——————
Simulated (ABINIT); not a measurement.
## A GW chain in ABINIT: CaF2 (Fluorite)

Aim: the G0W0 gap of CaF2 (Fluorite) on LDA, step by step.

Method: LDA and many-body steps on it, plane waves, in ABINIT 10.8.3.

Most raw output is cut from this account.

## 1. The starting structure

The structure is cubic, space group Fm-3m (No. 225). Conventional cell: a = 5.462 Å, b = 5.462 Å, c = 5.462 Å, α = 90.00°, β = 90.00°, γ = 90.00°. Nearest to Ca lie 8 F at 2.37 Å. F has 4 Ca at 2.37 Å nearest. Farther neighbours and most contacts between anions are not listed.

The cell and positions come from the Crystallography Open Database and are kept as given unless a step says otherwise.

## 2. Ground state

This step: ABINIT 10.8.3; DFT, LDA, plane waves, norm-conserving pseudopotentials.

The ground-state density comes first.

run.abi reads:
——————

Copy exactly the stretch of data above from the line with "## 2. Ground state" through the line with "The ground-state density comes first.", and omit all other lines.

## 2. Ground state

This step: ABINIT 10.8.3; DFT, LDA, plane waves, norm-conserving pseudopotentials.

The ground-state density comes first.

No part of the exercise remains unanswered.